ASSIGNED TASK:
All of the entries need to be copied character for character.

#####

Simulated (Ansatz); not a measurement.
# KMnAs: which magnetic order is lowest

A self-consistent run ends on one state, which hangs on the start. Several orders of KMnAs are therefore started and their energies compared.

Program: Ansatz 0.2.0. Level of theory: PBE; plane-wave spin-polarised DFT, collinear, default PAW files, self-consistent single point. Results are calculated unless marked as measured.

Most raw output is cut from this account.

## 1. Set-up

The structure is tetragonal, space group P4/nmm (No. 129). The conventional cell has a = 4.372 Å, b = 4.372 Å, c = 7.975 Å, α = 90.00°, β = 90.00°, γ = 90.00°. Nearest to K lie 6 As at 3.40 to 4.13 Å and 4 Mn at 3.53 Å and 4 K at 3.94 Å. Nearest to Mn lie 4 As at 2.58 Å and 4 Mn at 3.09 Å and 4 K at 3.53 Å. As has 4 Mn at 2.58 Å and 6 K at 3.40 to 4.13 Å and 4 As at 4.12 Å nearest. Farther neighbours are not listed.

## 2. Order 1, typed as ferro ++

#####

EXERCISE ANSWER:
Simulated (Ansatz); not a measurement.
# KMnAs: which magnetic order is lowest

A self-consistent run ends on one state, which hangs on the start. Several orders of KMnAs are therefore started and their energies compared.

Program: Ansatz 0.2.0. Level of theory: PBE; plane-wave spin-polarised DFT, collinear, default PAW files, self-consistent single point. Results are calculated unless marked as measured.

Most raw output is cut from this account.

## 1. Set-up

The structure is tetragonal, space group P4/nmm (No. 129). The conventional cell has a = 4.372 Å, b = 4.372 Å, c = 7.975 Å, α = 90.00°, β = 90.00°, γ = 90.00°. Nearest to K lie 6 As at 3.40 to 4.13 Å and 4 Mn at 3.53 Å and 4 K at 3.94 Å. Nearest to Mn lie 4 As at 2.58 Å and 4 Mn at 3.09 Å and 4 K at 3.53 Å. As has 4 Mn at 2.58 Å and 6 K at 3.40 to 4.13 Å and 4 As at 4.12 Å nearest. Farther neighbours are not listed.

## 2. Order 1, typed as ferro ++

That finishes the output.